(Work task): Would you return all of this data exactly, leaving nothing out?

(Raw data):
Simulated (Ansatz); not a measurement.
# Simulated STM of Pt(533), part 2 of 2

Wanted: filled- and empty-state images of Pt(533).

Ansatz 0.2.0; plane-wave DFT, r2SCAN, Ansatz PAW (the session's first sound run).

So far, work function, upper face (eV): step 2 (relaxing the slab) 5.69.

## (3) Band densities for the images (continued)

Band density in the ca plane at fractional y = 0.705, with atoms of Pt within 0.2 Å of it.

(Task answer):
Simulated (Ansatz); not a measurement.
# Simulated STM of Pt(533), part 2 of 2

Wanted: filled- and empty-state images of Pt(533).

Ansatz 0.2.0; plane-wave DFT, r2SCAN, Ansatz PAW (the session's first sound run).

So far, work function, upper face (eV): step 2 (relaxing the slab) 5.69.

## (3) Band densities for the images (continued)

Band density in the ca plane at fractional y = 0.705, with atoms of Pt within 0.2 Å of it.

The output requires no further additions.